Exercise | The entries below hold a line with "ABINIT 10.8.3.22 (patched" and a line with "The cheap functional". Return those lines and all that lie between them, exactly and only.

☆ ☆ ☆ ☆

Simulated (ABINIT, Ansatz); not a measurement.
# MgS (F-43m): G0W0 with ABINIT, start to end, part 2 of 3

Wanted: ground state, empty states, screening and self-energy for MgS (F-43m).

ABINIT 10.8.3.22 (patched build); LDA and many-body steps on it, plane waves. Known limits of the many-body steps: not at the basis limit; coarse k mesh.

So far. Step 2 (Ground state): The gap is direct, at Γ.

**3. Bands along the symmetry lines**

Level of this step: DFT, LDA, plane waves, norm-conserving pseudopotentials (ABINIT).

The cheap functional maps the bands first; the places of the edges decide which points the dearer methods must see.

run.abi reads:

☆ ☆ ☆ ☆

Reply |
ABINIT 10.8.3.22 (patched build); LDA and many-body steps on it, plane waves. Known limits of the many-body steps: not at the basis limit; coarse k mesh.

So far. Step 2 (Ground state): The gap is direct, at Γ.

**3. Bands along the symmetry lines**

Level of this step: DFT, LDA, plane waves, norm-conserving pseudopotentials (ABINIT).

The cheap functional maps the bands first; the places of the edges decide which points the dearer methods must see.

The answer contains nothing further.